▽

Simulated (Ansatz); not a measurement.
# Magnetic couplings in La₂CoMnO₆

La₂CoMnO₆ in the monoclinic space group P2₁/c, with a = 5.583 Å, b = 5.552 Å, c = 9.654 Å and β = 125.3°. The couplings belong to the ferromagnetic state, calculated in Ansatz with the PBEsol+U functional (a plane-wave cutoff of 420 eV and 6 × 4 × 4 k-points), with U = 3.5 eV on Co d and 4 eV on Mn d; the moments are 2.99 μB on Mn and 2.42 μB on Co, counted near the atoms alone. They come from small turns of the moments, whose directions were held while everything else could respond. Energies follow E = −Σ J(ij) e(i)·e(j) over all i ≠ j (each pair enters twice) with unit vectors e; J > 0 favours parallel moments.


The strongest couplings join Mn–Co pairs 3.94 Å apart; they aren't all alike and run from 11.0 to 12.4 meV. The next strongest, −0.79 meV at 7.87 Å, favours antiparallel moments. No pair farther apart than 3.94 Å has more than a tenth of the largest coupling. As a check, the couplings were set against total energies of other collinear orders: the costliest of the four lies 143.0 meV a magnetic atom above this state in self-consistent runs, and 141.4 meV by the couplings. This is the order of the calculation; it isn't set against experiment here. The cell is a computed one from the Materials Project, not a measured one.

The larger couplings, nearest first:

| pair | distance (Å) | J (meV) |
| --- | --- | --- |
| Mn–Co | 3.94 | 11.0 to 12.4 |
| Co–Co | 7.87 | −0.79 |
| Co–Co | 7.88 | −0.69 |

△

With the line that has "11.0 to 12.4 |" as the first and the line that has "7.87 | −0.79 |" as the last, repeat exactly that run of lines above and no more.

| Mn–Co | 3.94 | 11.0 to 12.4 |
| Co–Co | 7.87 | −0.79 |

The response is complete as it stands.